- Extracted information:
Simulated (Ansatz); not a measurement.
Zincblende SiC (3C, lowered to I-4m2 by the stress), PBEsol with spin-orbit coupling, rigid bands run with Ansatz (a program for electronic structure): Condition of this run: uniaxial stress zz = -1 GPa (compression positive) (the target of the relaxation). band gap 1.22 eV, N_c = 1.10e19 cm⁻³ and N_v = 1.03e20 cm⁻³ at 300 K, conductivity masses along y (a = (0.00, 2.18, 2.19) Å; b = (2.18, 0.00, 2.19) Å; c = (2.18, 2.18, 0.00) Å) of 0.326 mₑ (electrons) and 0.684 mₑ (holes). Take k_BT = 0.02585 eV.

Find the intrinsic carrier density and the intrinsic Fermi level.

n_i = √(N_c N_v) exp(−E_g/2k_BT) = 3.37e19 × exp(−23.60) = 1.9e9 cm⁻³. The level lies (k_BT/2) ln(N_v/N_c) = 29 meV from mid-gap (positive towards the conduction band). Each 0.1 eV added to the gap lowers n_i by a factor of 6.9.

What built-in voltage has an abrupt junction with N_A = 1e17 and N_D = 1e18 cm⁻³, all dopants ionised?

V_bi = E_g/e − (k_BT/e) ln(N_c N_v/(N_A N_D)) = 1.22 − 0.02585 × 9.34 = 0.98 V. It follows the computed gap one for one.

- Required action:
Please write the full listing out again, exactly.

- Answer area:
Simulated (Ansatz); not a measurement.
Zincblende SiC (3C, lowered to I-4m2 by the stress), PBEsol with spin-orbit coupling, rigid bands run with Ansatz (a program for electronic structure): Condition of this run: uniaxial stress zz = -1 GPa (compression positive) (the target of the relaxation). band gap 1.22 eV, N_c = 1.10e19 cm⁻³ and N_v = 1.03e20 cm⁻³ at 300 K, conductivity masses along y (a = (0.00, 2.18, 2.19) Å; b = (2.18, 0.00, 2.19) Å; c = (2.18, 2.18, 0.00) Å) of 0.326 mₑ (electrons) and 0.684 mₑ (holes). Take k_BT = 0.02585 eV.

Find the intrinsic carrier density and the intrinsic Fermi level.

n_i = √(N_c N_v) exp(−E_g/2k_BT) = 3.37e19 × exp(−23.60) = 1.9e9 cm⁻³. The level lies (k_BT/2) ln(N_v/N_c) = 29 meV from mid-gap (positive towards the conduction band). Each 0.1 eV added to the gap lowers n_i by a factor of 6.9.

What built-in voltage has an abrupt junction with N_A = 1e17 and N_D = 1e18 cm⁻³, all dopants ionised?

V_bi = E_g/e − (k_BT/e) ln(N_c N_v/(N_A N_D)) = 1.22 − 0.02585 × 9.34 = 0.98 V. It follows the computed gap one for one.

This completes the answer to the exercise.